**Work task**: Could you restate word for word every line of the records below, from the first one to the one holding "Each substitution replaces"?

**Dataset excerpts**:
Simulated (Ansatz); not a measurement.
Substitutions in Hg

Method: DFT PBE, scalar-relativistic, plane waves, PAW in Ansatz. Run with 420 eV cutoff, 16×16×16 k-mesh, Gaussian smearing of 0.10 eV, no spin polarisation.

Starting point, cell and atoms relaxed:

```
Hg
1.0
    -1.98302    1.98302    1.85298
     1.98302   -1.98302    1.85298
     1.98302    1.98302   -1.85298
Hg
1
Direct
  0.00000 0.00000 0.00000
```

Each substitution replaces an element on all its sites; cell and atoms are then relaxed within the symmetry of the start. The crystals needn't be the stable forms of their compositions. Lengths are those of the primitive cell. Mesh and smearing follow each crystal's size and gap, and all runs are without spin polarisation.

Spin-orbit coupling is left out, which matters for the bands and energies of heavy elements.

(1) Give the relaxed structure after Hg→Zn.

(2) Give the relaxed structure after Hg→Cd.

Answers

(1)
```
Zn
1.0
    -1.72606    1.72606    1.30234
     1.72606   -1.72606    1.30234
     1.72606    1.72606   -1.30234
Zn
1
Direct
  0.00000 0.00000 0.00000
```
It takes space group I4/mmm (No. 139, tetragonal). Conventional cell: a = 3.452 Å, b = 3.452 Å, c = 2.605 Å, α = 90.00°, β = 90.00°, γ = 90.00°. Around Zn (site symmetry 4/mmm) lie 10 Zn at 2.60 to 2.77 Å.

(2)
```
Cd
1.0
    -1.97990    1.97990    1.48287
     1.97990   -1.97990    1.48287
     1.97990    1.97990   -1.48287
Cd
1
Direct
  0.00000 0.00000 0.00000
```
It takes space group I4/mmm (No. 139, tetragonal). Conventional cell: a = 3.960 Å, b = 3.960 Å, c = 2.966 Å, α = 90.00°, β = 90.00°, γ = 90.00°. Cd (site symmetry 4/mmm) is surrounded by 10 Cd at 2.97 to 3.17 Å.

**Answer section**:
Simulated (Ansatz); not a measurement.
Substitutions in Hg

Method: DFT PBE, scalar-relativistic, plane waves, PAW in Ansatz. Run with 420 eV cutoff, 16×16×16 k-mesh, Gaussian smearing of 0.10 eV, no spin polarisation.

Starting point, cell and atoms relaxed:

```
Hg
1.0
    -1.98302    1.98302    1.85298
     1.98302   -1.98302    1.85298
     1.98302    1.98302   -1.85298
Hg
1
Direct
  0.00000 0.00000 0.00000
```

Each substitution replaces an element on all its sites; cell and atoms are then relaxed within the symmetry of the start. The crystals needn't be the stable forms of their compositions. Lengths are those of the primitive cell. Mesh and smearing follow each crystal's size and gap, and all runs are without spin polarisation.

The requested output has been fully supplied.